Start of AVAILABLE DATA
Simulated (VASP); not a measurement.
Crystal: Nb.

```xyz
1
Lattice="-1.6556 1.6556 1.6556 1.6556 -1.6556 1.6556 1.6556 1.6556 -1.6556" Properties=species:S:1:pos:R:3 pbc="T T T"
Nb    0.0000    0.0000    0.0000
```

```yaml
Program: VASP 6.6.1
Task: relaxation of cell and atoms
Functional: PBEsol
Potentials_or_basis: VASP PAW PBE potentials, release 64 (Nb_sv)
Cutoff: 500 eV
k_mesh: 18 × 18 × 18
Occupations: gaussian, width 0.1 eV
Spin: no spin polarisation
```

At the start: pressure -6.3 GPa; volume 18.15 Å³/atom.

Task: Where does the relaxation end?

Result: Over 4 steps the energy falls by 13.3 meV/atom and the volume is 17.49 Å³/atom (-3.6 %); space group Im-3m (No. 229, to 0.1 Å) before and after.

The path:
End of AVAILABLE DATA

--- ASSIGNED TASK ---
Please give back the entries above, unchanged and complete.

--- TASK RESULT ---
Simulated (VASP); not a measurement.
Crystal: Nb.

```xyz
1
Lattice="-1.6556 1.6556 1.6556 1.6556 -1.6556 1.6556 1.6556 1.6556 -1.6556" Properties=species:S:1:pos:R:3 pbc="T T T"
Nb    0.0000    0.0000    0.0000
```

```yaml
Program: VASP 6.6.1
Task: relaxation of cell and atoms
Functional: PBEsol
Potentials_or_basis: VASP PAW PBE potentials, release 64 (Nb_sv)
Cutoff: 500 eV
k_mesh: 18 × 18 × 18
Occupations: gaussian, width 0.1 eV
Spin: no spin polarisation
```

At the start: pressure -6.3 GPa; volume 18.15 Å³/atom.

Task: Where does the relaxation end?

Result: Over 4 steps the energy falls by 13.3 meV/atom and the volume is 17.49 Å³/atom (-3.6 %); space group Im-3m (No. 229, to 0.1 Å) before and after.

The path:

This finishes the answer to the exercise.